* RECORDED DATA
>>
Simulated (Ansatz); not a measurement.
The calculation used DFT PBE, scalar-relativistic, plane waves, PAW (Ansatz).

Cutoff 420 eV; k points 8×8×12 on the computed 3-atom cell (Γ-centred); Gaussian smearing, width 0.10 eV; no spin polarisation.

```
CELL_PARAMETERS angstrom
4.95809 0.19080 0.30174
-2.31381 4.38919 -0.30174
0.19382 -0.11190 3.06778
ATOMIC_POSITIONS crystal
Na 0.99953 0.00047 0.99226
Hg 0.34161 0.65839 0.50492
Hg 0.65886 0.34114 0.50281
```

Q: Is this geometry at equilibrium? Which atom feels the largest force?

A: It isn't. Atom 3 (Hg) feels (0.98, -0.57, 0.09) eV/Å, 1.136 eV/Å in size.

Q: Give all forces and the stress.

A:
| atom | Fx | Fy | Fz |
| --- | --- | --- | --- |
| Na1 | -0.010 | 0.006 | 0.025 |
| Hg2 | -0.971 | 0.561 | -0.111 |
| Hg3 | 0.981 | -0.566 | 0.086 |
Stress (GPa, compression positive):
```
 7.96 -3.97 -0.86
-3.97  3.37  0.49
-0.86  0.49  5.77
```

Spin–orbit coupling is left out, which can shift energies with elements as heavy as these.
<<

* WORK TASK
Where the line with "Q: Is this geometry" ends, your copy should end too; please return exactly the lines from the first line of the data through it.

* TASK ANSWER
Simulated (Ansatz); not a measurement.
The calculation used DFT PBE, scalar-relativistic, plane waves, PAW (Ansatz).

Cutoff 420 eV; k points 8×8×12 on the computed 3-atom cell (Γ-centred); Gaussian smearing, width 0.10 eV; no spin polarisation.

```
CELL_PARAMETERS angstrom
4.95809 0.19080 0.30174
-2.31381 4.38919 -0.30174
0.19382 -0.11190 3.06778
ATOMIC_POSITIONS crystal
Na 0.99953 0.00047 0.99226
Hg 0.34161 0.65839 0.50492
Hg 0.65886 0.34114 0.50281
```

Q: Is this geometry at equilibrium? Which atom feels the largest force?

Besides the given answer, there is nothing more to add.